_WORK REQUEST:_ All records must be restated word for word.

_LISTED ENTRIES:_
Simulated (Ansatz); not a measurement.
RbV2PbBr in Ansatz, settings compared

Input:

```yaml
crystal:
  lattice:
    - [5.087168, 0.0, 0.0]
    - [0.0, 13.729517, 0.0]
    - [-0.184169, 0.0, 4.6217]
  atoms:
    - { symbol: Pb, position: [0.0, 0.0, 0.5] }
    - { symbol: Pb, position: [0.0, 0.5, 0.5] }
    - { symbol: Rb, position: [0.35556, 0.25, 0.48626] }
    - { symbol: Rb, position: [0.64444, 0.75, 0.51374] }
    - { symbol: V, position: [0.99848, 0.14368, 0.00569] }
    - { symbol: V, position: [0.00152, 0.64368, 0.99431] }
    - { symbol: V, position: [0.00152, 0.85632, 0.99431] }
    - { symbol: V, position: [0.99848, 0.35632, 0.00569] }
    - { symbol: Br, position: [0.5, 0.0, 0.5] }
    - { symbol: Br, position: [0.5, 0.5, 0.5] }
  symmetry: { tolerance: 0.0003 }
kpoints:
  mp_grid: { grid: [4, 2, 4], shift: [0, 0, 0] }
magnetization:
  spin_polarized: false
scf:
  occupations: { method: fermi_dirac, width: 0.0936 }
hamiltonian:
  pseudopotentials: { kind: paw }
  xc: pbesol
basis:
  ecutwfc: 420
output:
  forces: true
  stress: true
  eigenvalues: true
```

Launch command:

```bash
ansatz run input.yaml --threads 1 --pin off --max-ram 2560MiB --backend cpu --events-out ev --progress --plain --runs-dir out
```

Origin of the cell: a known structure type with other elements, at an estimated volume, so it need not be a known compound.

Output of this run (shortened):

_SOLUTION:_
Simulated (Ansatz); not a measurement.
RbV2PbBr in Ansatz, settings compared

Input:

```yaml
crystal:
  lattice:
    - [5.087168, 0.0, 0.0]
    - [0.0, 13.729517, 0.0]
    - [-0.184169, 0.0, 4.6217]
  atoms:
    - { symbol: Pb, position: [0.0, 0.0, 0.5] }
    - { symbol: Pb, position: [0.0, 0.5, 0.5] }
    - { symbol: Rb, position: [0.35556, 0.25, 0.48626] }
    - { symbol: Rb, position: [0.64444, 0.75, 0.51374] }
    - { symbol: V, position: [0.99848, 0.14368, 0.00569] }
    - { symbol: V, position: [0.00152, 0.64368, 0.99431] }
    - { symbol: V, position: [0.00152, 0.85632, 0.99431] }
    - { symbol: V, position: [0.99848, 0.35632, 0.00569] }
    - { symbol: Br, position: [0.5, 0.0, 0.5] }
    - { symbol: Br, position: [0.5, 0.5, 0.5] }
  symmetry: { tolerance: 0.0003 }
kpoints:
  mp_grid: { grid: [4, 2, 4], shift: [0, 0, 0] }
magnetization:
  spin_polarized: false
scf:
  occupations: { method: fermi_dirac, width: 0.0936 }
hamiltonian:
  pseudopotentials: { kind: paw }
  xc: pbesol
basis:
  ecutwfc: 420
output:
  forces: true
  stress: true
  eigenvalues: true
```

Launch command:

```bash
ansatz run input.yaml --threads 1 --pin off --max-ram 2560MiB --backend cpu --events-out ev --progress --plain --runs-dir out
```

Origin of the cell: a known structure type with other elements, at an estimated volume, so it need not be a known compound.

Output of this run (shortened):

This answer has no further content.